## AVAILABLE DATA
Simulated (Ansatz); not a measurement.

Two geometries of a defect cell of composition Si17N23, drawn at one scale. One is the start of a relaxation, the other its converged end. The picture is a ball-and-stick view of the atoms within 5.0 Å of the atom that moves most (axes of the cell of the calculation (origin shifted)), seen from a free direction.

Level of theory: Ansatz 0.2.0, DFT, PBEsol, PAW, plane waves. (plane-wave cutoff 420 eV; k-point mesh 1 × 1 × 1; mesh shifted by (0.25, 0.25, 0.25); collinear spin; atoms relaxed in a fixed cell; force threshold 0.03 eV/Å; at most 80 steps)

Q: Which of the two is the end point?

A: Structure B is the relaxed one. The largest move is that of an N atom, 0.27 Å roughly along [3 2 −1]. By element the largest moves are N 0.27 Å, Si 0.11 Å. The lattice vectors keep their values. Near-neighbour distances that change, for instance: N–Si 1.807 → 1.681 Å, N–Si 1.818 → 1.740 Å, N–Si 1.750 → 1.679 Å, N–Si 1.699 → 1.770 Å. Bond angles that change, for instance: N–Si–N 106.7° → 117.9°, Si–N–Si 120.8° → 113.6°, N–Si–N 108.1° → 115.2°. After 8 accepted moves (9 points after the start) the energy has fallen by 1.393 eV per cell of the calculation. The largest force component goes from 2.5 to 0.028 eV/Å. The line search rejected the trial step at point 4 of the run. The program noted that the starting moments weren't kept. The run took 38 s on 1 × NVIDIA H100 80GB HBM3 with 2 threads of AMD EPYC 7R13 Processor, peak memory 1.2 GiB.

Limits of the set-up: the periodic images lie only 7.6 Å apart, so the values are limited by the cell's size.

## BRIEF
Repeat only the lines above, from the first line of the entries through the line that contains "Q: Which of the two is the end point?", including both ends.

## WRITTEN ANSWER
Simulated (Ansatz); not a measurement.

Two geometries of a defect cell of composition Si17N23, drawn at one scale. One is the start of a relaxation, the other its converged end. The picture is a ball-and-stick view of the atoms within 5.0 Å of the atom that moves most (axes of the cell of the calculation (origin shifted)), seen from a free direction.

Level of theory: Ansatz 0.2.0, DFT, PBEsol, PAW, plane waves. (plane-wave cutoff 420 eV; k-point mesh 1 × 1 × 1; mesh shifted by (0.25, 0.25, 0.25); collinear spin; atoms relaxed in a fixed cell; force threshold 0.03 eV/Å; at most 80 steps)

Q: Which of the two is the end point?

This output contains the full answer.